** Opening GIVEN ENTRIES block **

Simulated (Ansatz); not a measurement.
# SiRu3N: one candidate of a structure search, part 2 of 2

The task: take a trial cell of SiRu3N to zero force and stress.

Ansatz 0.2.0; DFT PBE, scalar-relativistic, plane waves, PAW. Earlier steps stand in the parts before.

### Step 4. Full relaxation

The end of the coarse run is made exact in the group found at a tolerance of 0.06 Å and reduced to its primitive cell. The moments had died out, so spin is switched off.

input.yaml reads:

** Closing GIVEN ENTRIES block **

What the exercise asks for is the listing above, retyped in full.

Simulated (Ansatz); not a measurement.
# SiRu3N: one candidate of a structure search, part 2 of 2

The task: take a trial cell of SiRu3N to zero force and stress.

Ansatz 0.2.0; DFT PBE, scalar-relativistic, plane waves, PAW. Earlier steps stand in the parts before.

### Step 4. Full relaxation

The end of the coarse run is made exact in the group found at a tolerance of 0.06 Å and reduced to its primitive cell. The moments had died out, so spin is switched off.

input.yaml reads:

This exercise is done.